| Activity |
Your answer should consist of the listing, repeated exactly.

| Records supplied |
========================================================================

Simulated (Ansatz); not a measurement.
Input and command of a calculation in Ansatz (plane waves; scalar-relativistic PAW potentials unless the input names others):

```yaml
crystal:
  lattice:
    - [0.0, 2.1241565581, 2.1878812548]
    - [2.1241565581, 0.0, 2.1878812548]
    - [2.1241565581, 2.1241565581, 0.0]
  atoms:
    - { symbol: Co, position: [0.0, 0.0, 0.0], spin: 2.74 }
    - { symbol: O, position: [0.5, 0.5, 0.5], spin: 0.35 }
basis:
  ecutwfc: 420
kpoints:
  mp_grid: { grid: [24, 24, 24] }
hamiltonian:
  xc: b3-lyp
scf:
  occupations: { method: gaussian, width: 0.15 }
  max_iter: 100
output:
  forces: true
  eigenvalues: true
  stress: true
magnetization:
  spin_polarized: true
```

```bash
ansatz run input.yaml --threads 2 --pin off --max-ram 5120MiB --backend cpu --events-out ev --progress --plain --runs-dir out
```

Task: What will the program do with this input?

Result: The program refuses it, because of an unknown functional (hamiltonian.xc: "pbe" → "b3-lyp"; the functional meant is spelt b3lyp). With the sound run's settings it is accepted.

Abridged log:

========================================================================

| Expected answer |
Simulated (Ansatz); not a measurement.
Input and command of a calculation in Ansatz (plane waves; scalar-relativistic PAW potentials unless the input names others):

```yaml
crystal:
  lattice:
    - [0.0, 2.1241565581, 2.1878812548]
    - [2.1241565581, 0.0, 2.1878812548]
    - [2.1241565581, 2.1241565581, 0.0]
  atoms:
    - { symbol: Co, position: [0.0, 0.0, 0.0], spin: 2.74 }
    - { symbol: O, position: [0.5, 0.5, 0.5], spin: 0.35 }
basis:
  ecutwfc: 420
kpoints:
  mp_grid: { grid: [24, 24, 24] }
hamiltonian:
  xc: b3-lyp
scf:
  occupations: { method: gaussian, width: 0.15 }
  max_iter: 100
output:
  forces: true
  eigenvalues: true
  stress: true
magnetization:
  spin_polarized: true
```

```bash
ansatz run input.yaml --threads 2 --pin off --max-ram 5120MiB --backend cpu --events-out ev --progress --plain --runs-dir out
```

Task: What will the program do with this input?

Result: The program refuses it, because of an unknown functional (hamiltonian.xc: "pbe" → "b3-lyp"; the functional meant is spelt b3lyp). With the sound run's settings it is accepted.

Abridged log:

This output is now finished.